ACTIVITY:
Stop at the line containing "Figure 3. The": every line of the listing from the first up to that one must be set down exactly.

┌────────
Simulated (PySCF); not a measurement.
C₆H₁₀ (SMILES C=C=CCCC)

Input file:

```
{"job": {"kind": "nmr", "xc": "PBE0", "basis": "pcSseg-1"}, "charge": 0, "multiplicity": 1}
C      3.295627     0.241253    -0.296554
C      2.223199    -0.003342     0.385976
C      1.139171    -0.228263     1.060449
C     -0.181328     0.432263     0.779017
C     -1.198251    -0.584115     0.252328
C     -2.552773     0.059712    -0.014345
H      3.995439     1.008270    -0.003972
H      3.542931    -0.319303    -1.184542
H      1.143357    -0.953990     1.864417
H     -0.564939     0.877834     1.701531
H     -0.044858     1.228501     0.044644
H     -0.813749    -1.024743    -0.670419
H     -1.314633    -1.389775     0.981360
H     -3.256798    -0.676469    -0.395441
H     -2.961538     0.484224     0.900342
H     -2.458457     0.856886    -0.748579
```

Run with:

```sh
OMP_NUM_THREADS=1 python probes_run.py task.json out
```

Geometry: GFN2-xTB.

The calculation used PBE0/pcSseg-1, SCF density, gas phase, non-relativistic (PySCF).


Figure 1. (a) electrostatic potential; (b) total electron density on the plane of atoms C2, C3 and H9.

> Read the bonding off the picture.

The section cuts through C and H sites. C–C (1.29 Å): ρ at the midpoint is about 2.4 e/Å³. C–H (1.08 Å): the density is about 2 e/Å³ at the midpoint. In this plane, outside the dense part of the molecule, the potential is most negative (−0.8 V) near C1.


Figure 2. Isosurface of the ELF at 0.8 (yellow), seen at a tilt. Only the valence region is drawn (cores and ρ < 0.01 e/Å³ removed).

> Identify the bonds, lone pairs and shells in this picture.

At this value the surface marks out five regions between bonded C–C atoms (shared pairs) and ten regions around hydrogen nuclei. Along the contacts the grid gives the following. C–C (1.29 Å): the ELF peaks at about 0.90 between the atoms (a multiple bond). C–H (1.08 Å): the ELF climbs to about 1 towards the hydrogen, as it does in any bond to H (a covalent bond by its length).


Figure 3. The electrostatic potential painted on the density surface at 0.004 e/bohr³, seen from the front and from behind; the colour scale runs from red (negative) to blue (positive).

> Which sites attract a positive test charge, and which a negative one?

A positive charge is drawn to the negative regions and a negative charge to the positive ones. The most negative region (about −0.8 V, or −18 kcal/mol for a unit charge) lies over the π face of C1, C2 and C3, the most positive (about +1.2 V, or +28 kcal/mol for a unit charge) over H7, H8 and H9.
└────────

EXERCISE OUTPUT:
Simulated (PySCF); not a measurement.
C₆H₁₀ (SMILES C=C=CCCC)

Input file:

```
{"job": {"kind": "nmr", "xc": "PBE0", "basis": "pcSseg-1"}, "charge": 0, "multiplicity": 1}
C      3.295627     0.241253    -0.296554
C      2.223199    -0.003342     0.385976
C      1.139171    -0.228263     1.060449
C     -0.181328     0.432263     0.779017
C     -1.198251    -0.584115     0.252328
C     -2.552773     0.059712    -0.014345
H      3.995439     1.008270    -0.003972
H      3.542931    -0.319303    -1.184542
H      1.143357    -0.953990     1.864417
H     -0.564939     0.877834     1.701531
H     -0.044858     1.228501     0.044644
H     -0.813749    -1.024743    -0.670419
H     -1.314633    -1.389775     0.981360
H     -3.256798    -0.676469    -0.395441
H     -2.961538     0.484224     0.900342
H     -2.458457     0.856886    -0.748579
```

Run with:

```sh
OMP_NUM_THREADS=1 python probes_run.py task.json out
```

Geometry: GFN2-xTB.

The calculation used PBE0/pcSseg-1, SCF density, gas phase, non-relativistic (PySCF).


Figure 1. (a) electrostatic potential; (b) total electron density on the plane of atoms C2, C3 and H9.

> Read the bonding off the picture.

The section cuts through C and H sites. C–C (1.29 Å): ρ at the midpoint is about 2.4 e/Å³. C–H (1.08 Å): the density is about 2 e/Å³ at the midpoint. In this plane, outside the dense part of the molecule, the potential is most negative (−0.8 V) near C1.


Figure 2. Isosurface of the ELF at 0.8 (yellow), seen at a tilt. Only the valence region is drawn (cores and ρ < 0.01 e/Å³ removed).

> Identify the bonds, lone pairs and shells in this picture.

At this value the surface marks out five regions between bonded C–C atoms (shared pairs) and ten regions around hydrogen nuclei. Along the contacts the grid gives the following. C–C (1.29 Å): the ELF peaks at about 0.90 between the atoms (a multiple bond). C–H (1.08 Å): the ELF climbs to about 1 towards the hydrogen, as it does in any bond to H (a covalent bond by its length).


Figure 3. The electrostatic potential painted on the density surface at 0.004 e/bohr³, seen from the front and from behind; the colour scale runs from red (negative) to blue (positive).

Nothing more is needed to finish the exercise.